Dataset ▸
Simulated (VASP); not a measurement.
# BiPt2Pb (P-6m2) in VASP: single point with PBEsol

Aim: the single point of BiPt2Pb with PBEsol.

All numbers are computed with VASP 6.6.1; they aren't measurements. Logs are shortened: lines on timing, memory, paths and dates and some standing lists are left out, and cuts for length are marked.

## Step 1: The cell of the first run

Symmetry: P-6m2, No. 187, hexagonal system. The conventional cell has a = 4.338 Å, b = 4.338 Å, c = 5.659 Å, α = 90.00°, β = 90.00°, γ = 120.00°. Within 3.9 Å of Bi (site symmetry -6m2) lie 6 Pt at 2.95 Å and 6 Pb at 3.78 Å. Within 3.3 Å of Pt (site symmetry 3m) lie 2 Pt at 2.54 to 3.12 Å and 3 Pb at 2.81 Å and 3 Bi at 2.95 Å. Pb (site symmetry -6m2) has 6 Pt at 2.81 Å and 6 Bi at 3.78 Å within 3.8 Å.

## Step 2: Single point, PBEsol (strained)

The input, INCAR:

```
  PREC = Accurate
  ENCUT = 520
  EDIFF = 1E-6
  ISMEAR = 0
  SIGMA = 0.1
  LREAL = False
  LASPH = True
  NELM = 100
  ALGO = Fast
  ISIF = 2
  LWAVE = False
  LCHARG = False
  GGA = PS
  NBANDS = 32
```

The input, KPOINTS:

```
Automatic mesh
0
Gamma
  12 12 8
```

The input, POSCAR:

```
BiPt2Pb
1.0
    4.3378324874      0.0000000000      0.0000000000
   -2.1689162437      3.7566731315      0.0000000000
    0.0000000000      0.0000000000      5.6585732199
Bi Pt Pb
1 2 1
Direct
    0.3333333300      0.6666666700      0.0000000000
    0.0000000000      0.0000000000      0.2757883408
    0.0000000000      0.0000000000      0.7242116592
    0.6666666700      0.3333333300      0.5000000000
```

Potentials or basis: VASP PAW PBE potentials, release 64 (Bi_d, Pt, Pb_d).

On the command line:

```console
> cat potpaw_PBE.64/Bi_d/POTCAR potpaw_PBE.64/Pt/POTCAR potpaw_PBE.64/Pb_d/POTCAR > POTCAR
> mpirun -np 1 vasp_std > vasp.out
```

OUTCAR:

Work task ▸ Repeat the material word for word from its opening line up to and including the line containing "## Step 1: The cell of the first run".

Exercise solution ▸
Simulated (VASP); not a measurement.
# BiPt2Pb (P-6m2) in VASP: single point with PBEsol

Aim: the single point of BiPt2Pb with PBEsol.

All numbers are computed with VASP 6.6.1; they aren't measurements. Logs are shortened: lines on timing, memory, paths and dates and some standing lists are left out, and cuts for length are marked.

## Step 1: The cell of the first run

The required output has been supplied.